Print the data below exactly as it appears.

*** Opening Stored data ***

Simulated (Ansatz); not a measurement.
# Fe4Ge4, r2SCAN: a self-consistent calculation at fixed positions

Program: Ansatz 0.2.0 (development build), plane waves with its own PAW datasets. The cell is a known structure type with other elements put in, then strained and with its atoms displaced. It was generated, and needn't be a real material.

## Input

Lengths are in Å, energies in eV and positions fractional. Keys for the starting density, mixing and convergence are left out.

*** Closing Stored data ***

:: Task result ::
Simulated (Ansatz); not a measurement.
# Fe4Ge4, r2SCAN: a self-consistent calculation at fixed positions

Program: Ansatz 0.2.0 (development build), plane waves with its own PAW datasets. The cell is a known structure type with other elements put in, then strained and with its atoms displaced. It was generated, and needn't be a real material.

## Input

Lengths are in Å, energies in eV and positions fractional. Keys for the starting density, mixing and convergence are left out.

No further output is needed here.